■ Entries provided:
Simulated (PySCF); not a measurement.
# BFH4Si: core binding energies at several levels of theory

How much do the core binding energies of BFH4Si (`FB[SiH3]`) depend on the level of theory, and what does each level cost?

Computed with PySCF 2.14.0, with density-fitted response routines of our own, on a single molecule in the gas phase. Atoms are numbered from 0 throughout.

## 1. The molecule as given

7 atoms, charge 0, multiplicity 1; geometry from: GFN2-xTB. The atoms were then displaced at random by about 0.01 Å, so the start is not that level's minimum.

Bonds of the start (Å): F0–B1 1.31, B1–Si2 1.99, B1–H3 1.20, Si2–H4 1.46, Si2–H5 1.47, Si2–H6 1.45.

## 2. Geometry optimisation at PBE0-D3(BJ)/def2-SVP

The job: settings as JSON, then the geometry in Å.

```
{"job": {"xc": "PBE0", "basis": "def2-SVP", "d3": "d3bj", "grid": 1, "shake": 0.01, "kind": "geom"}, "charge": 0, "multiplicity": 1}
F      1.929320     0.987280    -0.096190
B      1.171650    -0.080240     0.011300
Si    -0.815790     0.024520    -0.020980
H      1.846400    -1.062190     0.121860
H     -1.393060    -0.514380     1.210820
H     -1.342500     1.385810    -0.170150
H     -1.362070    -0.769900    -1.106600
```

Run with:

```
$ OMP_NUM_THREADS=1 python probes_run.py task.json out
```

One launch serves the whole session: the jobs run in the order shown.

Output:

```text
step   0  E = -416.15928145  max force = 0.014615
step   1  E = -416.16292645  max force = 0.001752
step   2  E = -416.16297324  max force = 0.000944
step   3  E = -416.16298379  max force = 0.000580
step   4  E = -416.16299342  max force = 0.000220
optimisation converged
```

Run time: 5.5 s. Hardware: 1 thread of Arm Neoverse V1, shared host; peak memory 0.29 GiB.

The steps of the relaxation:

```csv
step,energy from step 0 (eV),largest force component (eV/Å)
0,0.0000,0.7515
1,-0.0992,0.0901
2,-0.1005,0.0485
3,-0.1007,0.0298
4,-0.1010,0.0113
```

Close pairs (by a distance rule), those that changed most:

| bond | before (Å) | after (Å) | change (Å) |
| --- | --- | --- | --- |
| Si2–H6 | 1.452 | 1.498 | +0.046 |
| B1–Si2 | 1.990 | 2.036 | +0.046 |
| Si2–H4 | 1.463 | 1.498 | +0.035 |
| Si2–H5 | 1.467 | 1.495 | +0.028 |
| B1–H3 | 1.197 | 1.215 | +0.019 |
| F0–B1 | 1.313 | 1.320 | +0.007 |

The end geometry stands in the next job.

■ Required action: Beginning with the top line of the data above, output every line exactly until the one that contains "Computed with PySCF", and include that one too.

■ Answer section:
Simulated (PySCF); not a measurement.
# BFH4Si: core binding energies at several levels of theory

How much do the core binding energies of BFH4Si (`FB[SiH3]`) depend on the level of theory, and what does each level cost?

Computed with PySCF 2.14.0, with density-fitted response routines of our own, on a single molecule in the gas phase. Atoms are numbered from 0 throughout.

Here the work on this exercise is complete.